### Work request
Give back exactly the lines from the start of the listing to the line containing "# Cu4Nd3Se4, r2SCAN: a", inclusive, and nothing beyond them.

### Data records
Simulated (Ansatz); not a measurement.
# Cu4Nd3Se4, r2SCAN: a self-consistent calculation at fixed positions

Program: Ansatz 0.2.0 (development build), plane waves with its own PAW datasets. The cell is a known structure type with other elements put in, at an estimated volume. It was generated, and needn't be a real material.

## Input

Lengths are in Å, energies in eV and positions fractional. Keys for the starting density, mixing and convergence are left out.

### Task output
Simulated (Ansatz); not a measurement.
# Cu4Nd3Se4, r2SCAN: a self-consistent calculation at fixed positions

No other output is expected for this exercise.